§ Task item:
Exactly reproduce the lines from the top of the entries below through the line containing "0.00 | 1.44 |", with both ends included.

§ Dataset entries:
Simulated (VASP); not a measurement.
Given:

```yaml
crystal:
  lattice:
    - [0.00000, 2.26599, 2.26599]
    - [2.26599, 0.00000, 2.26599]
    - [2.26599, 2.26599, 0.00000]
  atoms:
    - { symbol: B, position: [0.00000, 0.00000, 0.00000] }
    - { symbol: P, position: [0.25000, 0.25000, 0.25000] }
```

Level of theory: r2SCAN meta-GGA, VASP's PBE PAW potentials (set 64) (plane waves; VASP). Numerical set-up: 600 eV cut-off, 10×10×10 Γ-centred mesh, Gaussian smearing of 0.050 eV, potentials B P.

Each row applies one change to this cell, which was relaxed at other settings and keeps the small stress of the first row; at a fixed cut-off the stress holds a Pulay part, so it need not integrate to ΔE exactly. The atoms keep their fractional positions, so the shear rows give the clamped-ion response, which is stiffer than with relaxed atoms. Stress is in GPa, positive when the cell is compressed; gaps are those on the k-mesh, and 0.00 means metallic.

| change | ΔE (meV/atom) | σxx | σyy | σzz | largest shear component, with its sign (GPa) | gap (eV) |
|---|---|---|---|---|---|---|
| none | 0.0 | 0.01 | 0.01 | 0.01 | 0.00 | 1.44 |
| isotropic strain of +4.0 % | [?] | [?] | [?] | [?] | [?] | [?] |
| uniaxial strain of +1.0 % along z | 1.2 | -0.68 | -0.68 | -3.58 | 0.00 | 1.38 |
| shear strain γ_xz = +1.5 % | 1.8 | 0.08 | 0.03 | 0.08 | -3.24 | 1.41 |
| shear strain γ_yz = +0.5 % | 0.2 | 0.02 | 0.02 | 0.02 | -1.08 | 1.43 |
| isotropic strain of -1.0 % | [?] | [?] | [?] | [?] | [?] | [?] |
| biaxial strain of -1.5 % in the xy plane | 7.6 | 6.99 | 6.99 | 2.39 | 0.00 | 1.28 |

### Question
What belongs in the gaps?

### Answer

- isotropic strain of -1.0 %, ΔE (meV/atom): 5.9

§ Exercise response:
Simulated (VASP); not a measurement.
Given:

```yaml
crystal:
  lattice:
    - [0.00000, 2.26599, 2.26599]
    - [2.26599, 0.00000, 2.26599]
    - [2.26599, 2.26599, 0.00000]
  atoms:
    - { symbol: B, position: [0.00000, 0.00000, 0.00000] }
    - { symbol: P, position: [0.25000, 0.25000, 0.25000] }
```

Level of theory: r2SCAN meta-GGA, VASP's PBE PAW potentials (set 64) (plane waves; VASP). Numerical set-up: 600 eV cut-off, 10×10×10 Γ-centred mesh, Gaussian smearing of 0.050 eV, potentials B P.

Each row applies one change to this cell, which was relaxed at other settings and keeps the small stress of the first row; at a fixed cut-off the stress holds a Pulay part, so it need not integrate to ΔE exactly. The atoms keep their fractional positions, so the shear rows give the clamped-ion response, which is stiffer than with relaxed atoms. Stress is in GPa, positive when the cell is compressed; gaps are those on the k-mesh, and 0.00 means metallic.

| change | ΔE (meV/atom) | σxx | σyy | σzz | largest shear component, with its sign (GPa) | gap (eV) |
|---|---|---|---|---|---|---|
| none | 0.0 | 0.01 | 0.01 | 0.01 | 0.00 | 1.44 |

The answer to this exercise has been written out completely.